┏━━

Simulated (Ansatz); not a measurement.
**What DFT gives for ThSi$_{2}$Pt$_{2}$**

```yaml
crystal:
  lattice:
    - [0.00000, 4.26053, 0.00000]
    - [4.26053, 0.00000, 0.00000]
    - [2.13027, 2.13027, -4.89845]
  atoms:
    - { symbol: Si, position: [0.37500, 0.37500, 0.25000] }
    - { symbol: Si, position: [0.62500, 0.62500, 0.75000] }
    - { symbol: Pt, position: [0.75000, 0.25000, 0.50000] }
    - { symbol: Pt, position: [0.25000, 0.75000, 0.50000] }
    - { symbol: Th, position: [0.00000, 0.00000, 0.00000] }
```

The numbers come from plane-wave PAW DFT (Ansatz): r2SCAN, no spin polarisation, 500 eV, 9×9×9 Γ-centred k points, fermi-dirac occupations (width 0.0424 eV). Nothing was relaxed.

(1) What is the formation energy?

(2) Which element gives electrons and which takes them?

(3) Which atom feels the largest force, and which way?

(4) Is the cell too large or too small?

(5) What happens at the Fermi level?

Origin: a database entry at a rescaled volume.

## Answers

┗━━

Work order
From the entries above, restate word for word the lines from the line containing "(2) Which element" to the line containing "Origin: a database", both ends included, and nothing more.

Exercise response
(2) Which element gives electrons and which takes them?

(3) Which atom feels the largest force, and which way?

(4) Is the cell too large or too small?

(5) What happens at the Fermi level?

Origin: a database entry at a rescaled volume.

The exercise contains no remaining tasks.